**Extracted information:**
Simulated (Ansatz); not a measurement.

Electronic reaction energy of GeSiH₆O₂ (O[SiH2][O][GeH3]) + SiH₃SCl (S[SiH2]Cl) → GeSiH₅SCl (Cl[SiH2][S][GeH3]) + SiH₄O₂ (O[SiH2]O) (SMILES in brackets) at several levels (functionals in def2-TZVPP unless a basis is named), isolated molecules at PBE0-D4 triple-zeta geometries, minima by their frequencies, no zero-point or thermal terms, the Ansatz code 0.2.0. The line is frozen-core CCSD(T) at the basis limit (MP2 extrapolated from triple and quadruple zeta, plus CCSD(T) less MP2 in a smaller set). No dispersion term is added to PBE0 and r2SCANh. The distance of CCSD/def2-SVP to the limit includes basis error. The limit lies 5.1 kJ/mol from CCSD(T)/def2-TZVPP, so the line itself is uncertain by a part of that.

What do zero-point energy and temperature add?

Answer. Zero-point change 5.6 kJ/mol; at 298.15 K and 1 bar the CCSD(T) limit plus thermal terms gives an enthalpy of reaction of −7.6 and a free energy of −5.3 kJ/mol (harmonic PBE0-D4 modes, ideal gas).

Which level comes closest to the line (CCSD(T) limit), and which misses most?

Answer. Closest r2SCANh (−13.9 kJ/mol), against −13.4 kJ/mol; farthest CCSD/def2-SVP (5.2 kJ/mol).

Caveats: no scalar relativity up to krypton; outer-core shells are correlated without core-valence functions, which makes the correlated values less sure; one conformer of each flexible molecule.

**Assignment:** Retype only this portion of the data above: the line containing "Which level comes", the line containing "Answer. Closest r2SCANh", and all lines between them, exactly.

**Response:**
Which level comes closest to the line (CCSD(T) limit), and which misses most?

Answer. Closest r2SCANh (−13.9 kJ/mol), against −13.4 kJ/mol; farthest CCSD/def2-SVP (5.2 kJ/mol).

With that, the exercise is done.